********

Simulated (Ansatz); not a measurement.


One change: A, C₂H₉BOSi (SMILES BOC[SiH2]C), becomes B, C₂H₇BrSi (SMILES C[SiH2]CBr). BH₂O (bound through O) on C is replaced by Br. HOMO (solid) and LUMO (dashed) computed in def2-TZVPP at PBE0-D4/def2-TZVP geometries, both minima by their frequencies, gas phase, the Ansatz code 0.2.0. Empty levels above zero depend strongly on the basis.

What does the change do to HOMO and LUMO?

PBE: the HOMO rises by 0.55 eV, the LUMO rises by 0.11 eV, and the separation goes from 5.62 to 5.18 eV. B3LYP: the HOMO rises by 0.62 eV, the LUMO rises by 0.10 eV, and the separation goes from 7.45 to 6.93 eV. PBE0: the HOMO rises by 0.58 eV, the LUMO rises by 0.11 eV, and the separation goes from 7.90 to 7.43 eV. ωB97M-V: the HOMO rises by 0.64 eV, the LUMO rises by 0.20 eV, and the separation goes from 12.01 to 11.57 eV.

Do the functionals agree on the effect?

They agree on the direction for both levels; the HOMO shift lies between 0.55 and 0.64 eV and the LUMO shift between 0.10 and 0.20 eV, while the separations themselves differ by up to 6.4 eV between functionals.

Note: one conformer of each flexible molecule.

********

• **Requirement**
Retype the records above exactly, from their first line through the line that contains "Do the functionals agree on the effect?", and stop there.

• **Task output**
Simulated (Ansatz); not a measurement.


One change: A, C₂H₉BOSi (SMILES BOC[SiH2]C), becomes B, C₂H₇BrSi (SMILES C[SiH2]CBr). BH₂O (bound through O) on C is replaced by Br. HOMO (solid) and LUMO (dashed) computed in def2-TZVPP at PBE0-D4/def2-TZVP geometries, both minima by their frequencies, gas phase, the Ansatz code 0.2.0. Empty levels above zero depend strongly on the basis.

What does the change do to HOMO and LUMO?

PBE: the HOMO rises by 0.55 eV, the LUMO rises by 0.11 eV, and the separation goes from 5.62 to 5.18 eV. B3LYP: the HOMO rises by 0.62 eV, the LUMO rises by 0.10 eV, and the separation goes from 7.45 to 6.93 eV. PBE0: the HOMO rises by 0.58 eV, the LUMO rises by 0.11 eV, and the separation goes from 7.90 to 7.43 eV. ωB97M-V: the HOMO rises by 0.64 eV, the LUMO rises by 0.20 eV, and the separation goes from 12.01 to 11.57 eV.

Do the functionals agree on the effect?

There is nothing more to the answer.